> Work order:
Please repeat, from the entries that follow, the lines from the one containing "Q: What does the P K edge look like?" through the one containing "Main maxima up" exactly, adding nothing.

*** Source material ***

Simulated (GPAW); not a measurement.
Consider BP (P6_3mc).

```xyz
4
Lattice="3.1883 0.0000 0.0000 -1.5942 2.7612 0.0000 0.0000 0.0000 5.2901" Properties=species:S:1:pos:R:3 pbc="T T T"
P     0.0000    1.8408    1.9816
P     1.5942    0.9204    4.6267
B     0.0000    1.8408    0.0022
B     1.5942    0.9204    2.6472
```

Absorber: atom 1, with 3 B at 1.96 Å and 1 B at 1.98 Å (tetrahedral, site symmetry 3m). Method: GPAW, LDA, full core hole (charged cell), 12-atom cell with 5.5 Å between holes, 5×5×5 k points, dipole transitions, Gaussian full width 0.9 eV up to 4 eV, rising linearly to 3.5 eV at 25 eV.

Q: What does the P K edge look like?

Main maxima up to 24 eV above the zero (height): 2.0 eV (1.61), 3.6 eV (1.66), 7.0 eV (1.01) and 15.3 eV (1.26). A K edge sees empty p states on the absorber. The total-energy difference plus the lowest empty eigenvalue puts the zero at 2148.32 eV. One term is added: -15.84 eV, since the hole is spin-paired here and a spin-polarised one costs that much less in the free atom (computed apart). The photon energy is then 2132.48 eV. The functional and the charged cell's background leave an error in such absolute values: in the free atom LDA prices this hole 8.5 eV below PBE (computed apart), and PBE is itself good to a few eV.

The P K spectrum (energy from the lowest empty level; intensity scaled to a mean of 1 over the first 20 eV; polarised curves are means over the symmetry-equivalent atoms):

*** End of Source material ***

> Written reply:
Q: What does the P K edge look like?

Main maxima up to 24 eV above the zero (height): 2.0 eV (1.61), 3.6 eV (1.66), 7.0 eV (1.01) and 15.3 eV (1.26). A K edge sees empty p states on the absorber. The total-energy difference plus the lowest empty eigenvalue puts the zero at 2148.32 eV. One term is added: -15.84 eV, since the hole is spin-paired here and a spin-polarised one costs that much less in the free atom (computed apart). The photon energy is then 2132.48 eV. The functional and the charged cell's background leave an error in such absolute values: in the free atom LDA prices this hole 8.5 eV below PBE (computed apart), and PBE is itself good to a few eV.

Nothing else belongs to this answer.